● **Work item**
Please copy out all the data. Every detail stays the same.

--- START ---

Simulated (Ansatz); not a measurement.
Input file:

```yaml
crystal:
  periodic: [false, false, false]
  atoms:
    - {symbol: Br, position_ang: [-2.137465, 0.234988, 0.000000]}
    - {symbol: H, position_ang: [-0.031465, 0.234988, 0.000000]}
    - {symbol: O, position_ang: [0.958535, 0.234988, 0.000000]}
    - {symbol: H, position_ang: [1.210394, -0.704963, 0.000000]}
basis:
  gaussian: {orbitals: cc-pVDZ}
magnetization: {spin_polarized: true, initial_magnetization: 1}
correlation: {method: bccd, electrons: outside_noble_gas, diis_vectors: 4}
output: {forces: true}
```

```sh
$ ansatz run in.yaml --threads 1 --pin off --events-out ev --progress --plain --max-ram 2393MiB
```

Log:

--- END ---

● **Exercise response**
Simulated (Ansatz); not a measurement.
Input file:

```yaml
crystal:
  periodic: [false, false, false]
  atoms:
    - {symbol: Br, position_ang: [-2.137465, 0.234988, 0.000000]}
    - {symbol: H, position_ang: [-0.031465, 0.234988, 0.000000]}
    - {symbol: O, position_ang: [0.958535, 0.234988, 0.000000]}
    - {symbol: H, position_ang: [1.210394, -0.704963, 0.000000]}
basis:
  gaussian: {orbitals: cc-pVDZ}
magnetization: {spin_polarized: true, initial_magnetization: 1}
correlation: {method: bccd, electrons: outside_noble_gas, diis_vectors: 4}
output: {forces: true}
```

```sh
$ ansatz run in.yaml --threads 1 --pin off --events-out ev --progress --plain --max-ram 2393MiB
```

Log:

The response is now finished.